[Start of section]

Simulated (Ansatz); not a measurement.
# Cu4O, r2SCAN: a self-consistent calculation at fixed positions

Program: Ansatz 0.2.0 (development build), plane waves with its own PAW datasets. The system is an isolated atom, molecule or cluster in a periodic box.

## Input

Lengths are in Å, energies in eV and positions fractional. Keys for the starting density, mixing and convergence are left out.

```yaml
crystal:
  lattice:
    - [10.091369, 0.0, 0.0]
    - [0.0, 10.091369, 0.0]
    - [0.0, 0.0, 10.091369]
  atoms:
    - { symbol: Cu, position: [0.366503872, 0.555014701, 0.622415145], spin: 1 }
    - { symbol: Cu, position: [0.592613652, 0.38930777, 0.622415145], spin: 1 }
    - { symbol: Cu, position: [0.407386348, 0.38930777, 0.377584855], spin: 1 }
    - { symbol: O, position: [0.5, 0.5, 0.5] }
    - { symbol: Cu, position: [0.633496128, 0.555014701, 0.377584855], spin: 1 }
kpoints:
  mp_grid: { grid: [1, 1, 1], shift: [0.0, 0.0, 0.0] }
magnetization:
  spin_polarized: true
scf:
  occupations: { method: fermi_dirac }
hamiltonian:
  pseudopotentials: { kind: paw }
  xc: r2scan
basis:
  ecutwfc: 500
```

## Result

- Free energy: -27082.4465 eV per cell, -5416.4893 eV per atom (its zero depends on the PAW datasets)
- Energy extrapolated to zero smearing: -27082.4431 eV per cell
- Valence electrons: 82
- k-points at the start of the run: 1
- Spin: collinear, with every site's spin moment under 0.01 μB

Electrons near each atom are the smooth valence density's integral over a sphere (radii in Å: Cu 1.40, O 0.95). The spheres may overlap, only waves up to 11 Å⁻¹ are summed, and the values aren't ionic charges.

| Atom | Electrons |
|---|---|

[End of section]

## Exercise
The lines from the start of the entries above through the line containing "Atom | Electrons |" are the ones to return, please; copy them exactly and include both ends.

## Written solution
Simulated (Ansatz); not a measurement.
# Cu4O, r2SCAN: a self-consistent calculation at fixed positions

Program: Ansatz 0.2.0 (development build), plane waves with its own PAW datasets. The system is an isolated atom, molecule or cluster in a periodic box.

## Input

Lengths are in Å, energies in eV and positions fractional. Keys for the starting density, mixing and convergence are left out.

```yaml
crystal:
  lattice:
    - [10.091369, 0.0, 0.0]
    - [0.0, 10.091369, 0.0]
    - [0.0, 0.0, 10.091369]
  atoms:
    - { symbol: Cu, position: [0.366503872, 0.555014701, 0.622415145], spin: 1 }
    - { symbol: Cu, position: [0.592613652, 0.38930777, 0.622415145], spin: 1 }
    - { symbol: Cu, position: [0.407386348, 0.38930777, 0.377584855], spin: 1 }
    - { symbol: O, position: [0.5, 0.5, 0.5] }
    - { symbol: Cu, position: [0.633496128, 0.555014701, 0.377584855], spin: 1 }
kpoints:
  mp_grid: { grid: [1, 1, 1], shift: [0.0, 0.0, 0.0] }
magnetization:
  spin_polarized: true
scf:
  occupations: { method: fermi_dirac }
hamiltonian:
  pseudopotentials: { kind: paw }
  xc: r2scan
basis:
  ecutwfc: 500
```

## Result

- Free energy: -27082.4465 eV per cell, -5416.4893 eV per atom (its zero depends on the PAW datasets)
- Energy extrapolated to zero smearing: -27082.4431 eV per cell
- Valence electrons: 82
- k-points at the start of the run: 1
- Spin: collinear, with every site's spin moment under 0.01 μB

Electrons near each atom are the smooth valence density's integral over a sphere (radii in Å: Cu 1.40, O 0.95). The spheres may overlap, only waves up to 11 Å⁻¹ are summed, and the values aren't ionic charges.

| Atom | Electrons |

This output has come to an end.